◇ ◇ ◇

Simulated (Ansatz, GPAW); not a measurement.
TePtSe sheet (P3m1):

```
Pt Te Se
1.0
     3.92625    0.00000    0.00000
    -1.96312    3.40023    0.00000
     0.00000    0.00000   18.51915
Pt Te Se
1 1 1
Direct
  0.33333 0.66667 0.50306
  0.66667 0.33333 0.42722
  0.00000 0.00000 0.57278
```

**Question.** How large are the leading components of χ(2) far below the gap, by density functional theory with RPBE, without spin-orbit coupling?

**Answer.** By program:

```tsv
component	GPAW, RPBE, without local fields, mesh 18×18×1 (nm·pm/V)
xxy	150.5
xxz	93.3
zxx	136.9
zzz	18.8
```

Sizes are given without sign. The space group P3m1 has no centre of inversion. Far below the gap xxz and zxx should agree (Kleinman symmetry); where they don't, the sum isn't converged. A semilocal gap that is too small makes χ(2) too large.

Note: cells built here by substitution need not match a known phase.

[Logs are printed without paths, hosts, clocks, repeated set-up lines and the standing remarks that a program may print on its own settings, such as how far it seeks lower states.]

◇ ◇ ◇

### ASSIGNED TASK
All that should appear in the response is the run of lines from the first line of the entries through the line containing "Note: cells built", copied exactly.

### RESPONSE BOX
Simulated (Ansatz, GPAW); not a measurement.
TePtSe sheet (P3m1):

```
Pt Te Se
1.0
     3.92625    0.00000    0.00000
    -1.96312    3.40023    0.00000
     0.00000    0.00000   18.51915
Pt Te Se
1 1 1
Direct
  0.33333 0.66667 0.50306
  0.66667 0.33333 0.42722
  0.00000 0.00000 0.57278
```

**Question.** How large are the leading components of χ(2) far below the gap, by density functional theory with RPBE, without spin-orbit coupling?

**Answer.** By program:

```tsv
component	GPAW, RPBE, without local fields, mesh 18×18×1 (nm·pm/V)
xxy	150.5
xxz	93.3
zxx	136.9
zzz	18.8
```

Sizes are given without sign. The space group P3m1 has no centre of inversion. Far below the gap xxz and zxx should agree (Kleinman symmetry); where they don't, the sum isn't converged. A semilocal gap that is too small makes χ(2) too large.

Note: cells built here by substitution need not match a known phase.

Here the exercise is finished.